▶ **REQUIRED ACTION**:
The response should contain every entry, reproduced exactly.

BEGIN

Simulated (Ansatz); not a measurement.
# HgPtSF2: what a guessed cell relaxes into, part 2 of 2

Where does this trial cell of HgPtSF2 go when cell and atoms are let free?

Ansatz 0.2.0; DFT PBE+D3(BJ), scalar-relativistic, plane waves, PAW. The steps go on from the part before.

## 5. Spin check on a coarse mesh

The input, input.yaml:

END

▶ **ANSWER SECTION**:
Simulated (Ansatz); not a measurement.
# HgPtSF2: what a guessed cell relaxes into, part 2 of 2

Where does this trial cell of HgPtSF2 go when cell and atoms are let free?

Ansatz 0.2.0; DFT PBE+D3(BJ), scalar-relativistic, plane waves, PAW. The steps go on from the part before.

## 5. Spin check on a coarse mesh

The input, input.yaml:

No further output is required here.